Start of PROVIDED RECORDS
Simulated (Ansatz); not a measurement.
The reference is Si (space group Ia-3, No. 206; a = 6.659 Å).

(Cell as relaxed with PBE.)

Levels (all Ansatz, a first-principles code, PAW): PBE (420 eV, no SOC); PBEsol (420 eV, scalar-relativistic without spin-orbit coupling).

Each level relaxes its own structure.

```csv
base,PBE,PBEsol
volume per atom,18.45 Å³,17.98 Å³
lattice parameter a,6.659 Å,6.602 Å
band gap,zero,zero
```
End of PROVIDED RECORDS

### BRIEF:
Repeat every record, keeping each line exactly as it is.

### TASK SOLUTION:
Simulated (Ansatz); not a measurement.
The reference is Si (space group Ia-3, No. 206; a = 6.659 Å).

(Cell as relaxed with PBE.)

Levels (all Ansatz, a first-principles code, PAW): PBE (420 eV, no SOC); PBEsol (420 eV, scalar-relativistic without spin-orbit coupling).

Each level relaxes its own structure.

```csv
base,PBE,PBEsol
volume per atom,18.45 Å³,17.98 Å³
lattice parameter a,6.659 Å,6.602 Å
band gap,zero,zero
```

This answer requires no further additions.